PROVIDED DATA
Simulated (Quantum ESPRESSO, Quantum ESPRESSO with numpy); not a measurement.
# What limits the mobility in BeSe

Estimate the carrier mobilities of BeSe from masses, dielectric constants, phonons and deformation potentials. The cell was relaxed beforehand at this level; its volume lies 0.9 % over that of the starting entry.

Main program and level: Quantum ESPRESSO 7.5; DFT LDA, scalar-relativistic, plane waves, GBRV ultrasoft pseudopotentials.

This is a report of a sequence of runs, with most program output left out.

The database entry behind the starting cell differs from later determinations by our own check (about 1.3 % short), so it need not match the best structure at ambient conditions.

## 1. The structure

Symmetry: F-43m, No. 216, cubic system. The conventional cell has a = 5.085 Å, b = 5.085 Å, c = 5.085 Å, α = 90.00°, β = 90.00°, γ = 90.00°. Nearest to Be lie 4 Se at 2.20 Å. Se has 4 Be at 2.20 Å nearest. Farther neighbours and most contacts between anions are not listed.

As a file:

ACTIVITY
Return every line of the data unchanged.

WORKED SOLUTION
Simulated (Quantum ESPRESSO, Quantum ESPRESSO with numpy); not a measurement.
# What limits the mobility in BeSe

Estimate the carrier mobilities of BeSe from masses, dielectric constants, phonons and deformation potentials. The cell was relaxed beforehand at this level; its volume lies 0.9 % over that of the starting entry.

Main program and level: Quantum ESPRESSO 7.5; DFT LDA, scalar-relativistic, plane waves, GBRV ultrasoft pseudopotentials.

This is a report of a sequence of runs, with most program output left out.

The database entry behind the starting cell differs from later determinations by our own check (about 1.3 % short), so it need not match the best structure at ambient conditions.

## 1. The structure

Symmetry: F-43m, No. 216, cubic system. The conventional cell has a = 5.085 Å, b = 5.085 Å, c = 5.085 Å, α = 90.00°, β = 90.00°, γ = 90.00°. Nearest to Be lie 4 Se at 2.20 Å. Se has 4 Be at 2.20 Å nearest. Farther neighbours and most contacts between anions are not listed.

As a file:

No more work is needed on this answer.